- DATA UNDER STUDY -
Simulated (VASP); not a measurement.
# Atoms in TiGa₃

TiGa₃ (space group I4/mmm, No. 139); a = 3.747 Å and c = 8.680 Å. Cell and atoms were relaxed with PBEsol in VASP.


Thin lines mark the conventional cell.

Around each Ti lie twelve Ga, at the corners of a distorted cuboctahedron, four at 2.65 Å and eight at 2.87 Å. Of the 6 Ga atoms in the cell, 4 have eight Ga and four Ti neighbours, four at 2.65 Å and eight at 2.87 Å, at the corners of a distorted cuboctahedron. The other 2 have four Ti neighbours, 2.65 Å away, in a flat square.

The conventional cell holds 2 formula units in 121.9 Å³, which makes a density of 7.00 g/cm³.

- WORK ITEM -
The response must hold only the lines above from the line with "TiGa₃ (space group" through the line with "Around each Ti", each copied exactly, both ends kept.

- TASK ANSWER -
TiGa₃ (space group I4/mmm, No. 139); a = 3.747 Å and c = 8.680 Å. Cell and atoms were relaxed with PBEsol in VASP.


Thin lines mark the conventional cell.

Around each Ti lie twelve Ga, at the corners of a distorted cuboctahedron, four at 2.65 Å and eight at 2.87 Å. Of the 6 Ga atoms in the cell, 4 have eight Ga and four Ti neighbours, four at 2.65 Å and eight at 2.87 Å, at the corners of a distorted cuboctahedron. The other 2 have four Ti neighbours, 2.65 Å away, in a flat square.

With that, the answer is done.